**Required action**
Would you give the records below again, exactly and completely?

= Beginning of Section =
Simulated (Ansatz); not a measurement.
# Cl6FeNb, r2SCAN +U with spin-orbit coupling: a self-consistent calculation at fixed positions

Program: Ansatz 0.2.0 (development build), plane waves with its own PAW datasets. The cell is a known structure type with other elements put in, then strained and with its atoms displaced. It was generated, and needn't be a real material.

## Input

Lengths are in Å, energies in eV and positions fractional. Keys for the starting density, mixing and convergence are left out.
= End of Section =

**Exercise answer**
Simulated (Ansatz); not a measurement.
# Cl6FeNb, r2SCAN +U with spin-orbit coupling: a self-consistent calculation at fixed positions

Program: Ansatz 0.2.0 (development build), plane waves with its own PAW datasets. The cell is a known structure type with other elements put in, then strained and with its atoms displaced. It was generated, and needn't be a real material.

## Input

Lengths are in Å, energies in eV and positions fractional. Keys for the starting density, mixing and convergence are left out.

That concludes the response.